BRIEF: Go through the data from its first line and retype each line, stopping once the line containing "- wall time: 4.9 s" has been retyped.

PROVIDED INFORMATION:
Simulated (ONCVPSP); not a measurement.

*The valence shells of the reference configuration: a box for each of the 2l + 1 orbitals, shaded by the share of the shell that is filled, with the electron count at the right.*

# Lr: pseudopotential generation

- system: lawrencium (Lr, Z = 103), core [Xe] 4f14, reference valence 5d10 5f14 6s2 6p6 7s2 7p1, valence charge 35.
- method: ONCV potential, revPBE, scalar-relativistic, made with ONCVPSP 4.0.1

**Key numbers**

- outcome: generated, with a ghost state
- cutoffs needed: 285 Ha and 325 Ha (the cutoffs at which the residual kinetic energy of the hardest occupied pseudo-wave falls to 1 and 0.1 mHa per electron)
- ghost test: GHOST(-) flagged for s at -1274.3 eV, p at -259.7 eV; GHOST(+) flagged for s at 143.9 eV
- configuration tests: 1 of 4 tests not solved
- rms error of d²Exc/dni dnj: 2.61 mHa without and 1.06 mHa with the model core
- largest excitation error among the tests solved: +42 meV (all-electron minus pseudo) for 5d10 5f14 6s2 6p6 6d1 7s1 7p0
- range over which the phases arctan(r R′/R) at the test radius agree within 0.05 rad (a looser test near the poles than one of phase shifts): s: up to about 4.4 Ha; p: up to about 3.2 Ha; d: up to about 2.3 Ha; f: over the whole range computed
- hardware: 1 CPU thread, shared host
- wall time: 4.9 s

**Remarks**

EXERCISE SOLUTION:
Simulated (ONCVPSP); not a measurement.

*The valence shells of the reference configuration: a box for each of the 2l + 1 orbitals, shaded by the share of the shell that is filled, with the electron count at the right.*

# Lr: pseudopotential generation

- system: lawrencium (Lr, Z = 103), core [Xe] 4f14, reference valence 5d10 5f14 6s2 6p6 7s2 7p1, valence charge 35.
- method: ONCV potential, revPBE, scalar-relativistic, made with ONCVPSP 4.0.1

**Key numbers**

- outcome: generated, with a ghost state
- cutoffs needed: 285 Ha and 325 Ha (the cutoffs at which the residual kinetic energy of the hardest occupied pseudo-wave falls to 1 and 0.1 mHa per electron)
- ghost test: GHOST(-) flagged for s at -1274.3 eV, p at -259.7 eV; GHOST(+) flagged for s at 143.9 eV
- configuration tests: 1 of 4 tests not solved
- rms error of d²Exc/dni dnj: 2.61 mHa without and 1.06 mHa with the model core
- largest excitation error among the tests solved: +42 meV (all-electron minus pseudo) for 5d10 5f14 6s2 6p6 6d1 7s1 7p0
- range over which the phases arctan(r R′/R) at the test radius agree within 0.05 rad (a looser test near the poles than one of phase shifts): s: up to about 4.4 Ha; p: up to about 3.2 Ha; d: up to about 2.3 Ha; f: over the whole range computed
- hardware: 1 CPU thread, shared host
- wall time: 4.9 s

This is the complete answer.